Supplied entries →
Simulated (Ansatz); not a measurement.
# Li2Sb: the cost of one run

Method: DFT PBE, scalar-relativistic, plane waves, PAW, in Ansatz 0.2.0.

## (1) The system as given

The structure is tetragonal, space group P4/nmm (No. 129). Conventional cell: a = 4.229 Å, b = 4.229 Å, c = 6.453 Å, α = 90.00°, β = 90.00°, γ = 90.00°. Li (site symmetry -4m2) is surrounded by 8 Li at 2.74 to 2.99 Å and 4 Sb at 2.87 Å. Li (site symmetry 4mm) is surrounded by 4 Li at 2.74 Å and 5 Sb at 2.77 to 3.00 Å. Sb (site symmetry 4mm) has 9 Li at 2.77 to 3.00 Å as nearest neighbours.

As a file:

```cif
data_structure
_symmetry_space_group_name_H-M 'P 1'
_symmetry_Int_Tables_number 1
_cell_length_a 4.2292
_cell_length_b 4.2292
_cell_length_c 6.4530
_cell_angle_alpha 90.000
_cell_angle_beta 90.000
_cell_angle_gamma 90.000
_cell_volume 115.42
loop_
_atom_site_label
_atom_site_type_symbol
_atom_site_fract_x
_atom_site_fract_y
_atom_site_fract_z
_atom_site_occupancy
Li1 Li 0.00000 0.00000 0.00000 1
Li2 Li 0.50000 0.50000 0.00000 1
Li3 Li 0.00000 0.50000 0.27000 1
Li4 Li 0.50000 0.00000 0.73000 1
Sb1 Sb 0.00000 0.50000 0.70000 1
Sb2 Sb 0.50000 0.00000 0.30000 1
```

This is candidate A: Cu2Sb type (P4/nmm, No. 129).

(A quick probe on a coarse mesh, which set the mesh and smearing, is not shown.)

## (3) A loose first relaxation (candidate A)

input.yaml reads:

Work task → Lines wanted from the listing above: the line with "(A quick probe" up to and including the line with "## (3) A loose first relaxation (candidate A)". Please write them out exactly, adding nothing else.

Solution →
(A quick probe on a coarse mesh, which set the mesh and smearing, is not shown.)

## (3) A loose first relaxation (candidate A)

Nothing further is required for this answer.